------------------------------------------------------------
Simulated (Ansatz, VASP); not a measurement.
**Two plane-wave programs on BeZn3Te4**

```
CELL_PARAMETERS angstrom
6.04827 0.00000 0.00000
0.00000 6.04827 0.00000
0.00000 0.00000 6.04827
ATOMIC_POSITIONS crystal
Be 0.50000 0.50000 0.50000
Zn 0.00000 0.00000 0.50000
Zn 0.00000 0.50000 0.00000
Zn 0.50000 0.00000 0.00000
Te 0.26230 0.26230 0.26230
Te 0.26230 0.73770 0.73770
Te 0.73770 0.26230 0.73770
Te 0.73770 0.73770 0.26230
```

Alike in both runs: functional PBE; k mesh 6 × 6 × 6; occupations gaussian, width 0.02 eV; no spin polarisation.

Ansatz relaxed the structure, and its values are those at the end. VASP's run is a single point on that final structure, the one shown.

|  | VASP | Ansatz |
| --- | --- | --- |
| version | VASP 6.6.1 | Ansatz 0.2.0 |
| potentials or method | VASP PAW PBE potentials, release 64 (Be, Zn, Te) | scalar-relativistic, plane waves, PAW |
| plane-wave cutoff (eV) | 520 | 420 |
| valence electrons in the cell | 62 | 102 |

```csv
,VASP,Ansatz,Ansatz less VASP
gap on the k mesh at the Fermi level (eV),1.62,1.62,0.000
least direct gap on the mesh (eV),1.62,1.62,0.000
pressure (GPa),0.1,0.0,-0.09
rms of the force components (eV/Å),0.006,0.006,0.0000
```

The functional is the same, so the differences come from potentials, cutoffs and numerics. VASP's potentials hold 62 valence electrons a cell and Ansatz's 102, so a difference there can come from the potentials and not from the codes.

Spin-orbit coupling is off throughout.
------------------------------------------------------------

Beginning with the very first line of the material, please return exactly each line down to and including the one with "Ansatz 0.2.0 |".

* EXERCISE OUTPUT
Simulated (Ansatz, VASP); not a measurement.
**Two plane-wave programs on BeZn3Te4**

```
CELL_PARAMETERS angstrom
6.04827 0.00000 0.00000
0.00000 6.04827 0.00000
0.00000 0.00000 6.04827
ATOMIC_POSITIONS crystal
Be 0.50000 0.50000 0.50000
Zn 0.00000 0.00000 0.50000
Zn 0.00000 0.50000 0.00000
Zn 0.50000 0.00000 0.00000
Te 0.26230 0.26230 0.26230
Te 0.26230 0.73770 0.73770
Te 0.73770 0.26230 0.73770
Te 0.73770 0.73770 0.26230
```

Alike in both runs: functional PBE; k mesh 6 × 6 × 6; occupations gaussian, width 0.02 eV; no spin polarisation.

Ansatz relaxed the structure, and its values are those at the end. VASP's run is a single point on that final structure, the one shown.

|  | VASP | Ansatz |
| --- | --- | --- |
| version | VASP 6.6.1 | Ansatz 0.2.0 |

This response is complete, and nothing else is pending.